• _Supplied information_
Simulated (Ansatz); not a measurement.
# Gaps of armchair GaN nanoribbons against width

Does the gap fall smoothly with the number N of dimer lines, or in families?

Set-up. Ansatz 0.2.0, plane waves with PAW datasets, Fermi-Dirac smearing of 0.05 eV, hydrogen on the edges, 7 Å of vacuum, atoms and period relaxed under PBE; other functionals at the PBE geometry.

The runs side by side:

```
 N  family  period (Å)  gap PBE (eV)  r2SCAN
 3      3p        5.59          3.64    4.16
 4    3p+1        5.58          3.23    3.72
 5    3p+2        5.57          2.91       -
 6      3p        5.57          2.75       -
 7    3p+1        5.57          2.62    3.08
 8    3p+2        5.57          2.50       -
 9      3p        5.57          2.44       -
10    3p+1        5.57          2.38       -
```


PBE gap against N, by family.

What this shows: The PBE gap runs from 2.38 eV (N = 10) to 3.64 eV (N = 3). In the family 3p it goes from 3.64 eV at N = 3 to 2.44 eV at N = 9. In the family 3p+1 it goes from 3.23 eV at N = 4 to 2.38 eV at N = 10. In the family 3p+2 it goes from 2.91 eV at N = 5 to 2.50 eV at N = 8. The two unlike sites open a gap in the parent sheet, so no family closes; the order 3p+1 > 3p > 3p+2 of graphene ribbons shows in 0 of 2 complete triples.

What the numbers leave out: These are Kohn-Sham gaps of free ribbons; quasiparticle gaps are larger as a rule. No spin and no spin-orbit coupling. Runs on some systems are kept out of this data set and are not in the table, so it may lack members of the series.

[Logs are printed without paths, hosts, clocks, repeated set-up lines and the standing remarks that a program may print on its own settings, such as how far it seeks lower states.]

• _Action item_
Retype, in the same exact form, the lines of the material above from the line holding "PBE gap against N, by family." through the line holding "What this shows: The".

• _Exercise response_
PBE gap against N, by family.

What this shows: The PBE gap runs from 2.38 eV (N = 10) to 3.64 eV (N = 3). In the family 3p it goes from 3.64 eV at N = 3 to 2.44 eV at N = 9. In the family 3p+1 it goes from 3.23 eV at N = 4 to 2.38 eV at N = 10. In the family 3p+2 it goes from 2.91 eV at N = 5 to 2.50 eV at N = 8. The two unlike sites open a gap in the parent sheet, so no family closes; the order 3p+1 > 3p > 3p+2 of graphene ribbons shows in 0 of 2 complete triples.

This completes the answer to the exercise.